● Information given
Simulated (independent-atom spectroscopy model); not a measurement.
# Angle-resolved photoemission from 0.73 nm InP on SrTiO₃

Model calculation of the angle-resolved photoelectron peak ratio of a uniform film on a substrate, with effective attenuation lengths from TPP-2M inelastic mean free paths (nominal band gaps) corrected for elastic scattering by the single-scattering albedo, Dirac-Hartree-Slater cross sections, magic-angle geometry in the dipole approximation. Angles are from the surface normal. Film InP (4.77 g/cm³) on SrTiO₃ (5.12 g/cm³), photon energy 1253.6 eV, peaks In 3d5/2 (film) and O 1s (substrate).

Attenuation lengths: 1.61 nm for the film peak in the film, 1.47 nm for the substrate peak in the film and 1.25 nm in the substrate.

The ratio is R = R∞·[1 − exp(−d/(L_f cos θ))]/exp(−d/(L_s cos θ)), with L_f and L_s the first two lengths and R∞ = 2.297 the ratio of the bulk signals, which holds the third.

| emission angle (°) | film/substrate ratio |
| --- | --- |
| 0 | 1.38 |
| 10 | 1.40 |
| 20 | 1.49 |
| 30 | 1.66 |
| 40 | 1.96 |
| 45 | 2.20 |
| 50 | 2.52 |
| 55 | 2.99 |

● Work request
Print, without alteration, only the lines above between the one holding "The ratio is" and the one holding "50 | 2.52 |", inclusive.

● Result
The ratio is R = R∞·[1 − exp(−d/(L_f cos θ))]/exp(−d/(L_s cos θ)), with L_f and L_s the first two lengths and R∞ = 2.297 the ratio of the bulk signals, which holds the third.

| emission angle (°) | film/substrate ratio |
| --- | --- |
| 0 | 1.38 |
| 10 | 1.40 |
| 20 | 1.49 |
| 30 | 1.66 |
| 40 | 1.96 |
| 45 | 2.20 |
| 50 | 2.52 |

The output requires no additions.